- WORK ORDER -
All lines of the material should be given again exactly.

- PROVIDED RECORDS -
• • • •

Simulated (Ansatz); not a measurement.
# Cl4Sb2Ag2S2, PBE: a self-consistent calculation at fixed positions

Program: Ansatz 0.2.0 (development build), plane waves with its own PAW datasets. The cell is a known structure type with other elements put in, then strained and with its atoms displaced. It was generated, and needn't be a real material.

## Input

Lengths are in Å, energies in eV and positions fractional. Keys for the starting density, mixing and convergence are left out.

• • • •

- RESPONSE -
Simulated (Ansatz); not a measurement.
# Cl4Sb2Ag2S2, PBE: a self-consistent calculation at fixed positions

Program: Ansatz 0.2.0 (development build), plane waves with its own PAW datasets. The cell is a known structure type with other elements put in, then strained and with its atoms displaced. It was generated, and needn't be a real material.

## Input

Lengths are in Å, energies in eV and positions fractional. Keys for the starting density, mixing and convergence are left out.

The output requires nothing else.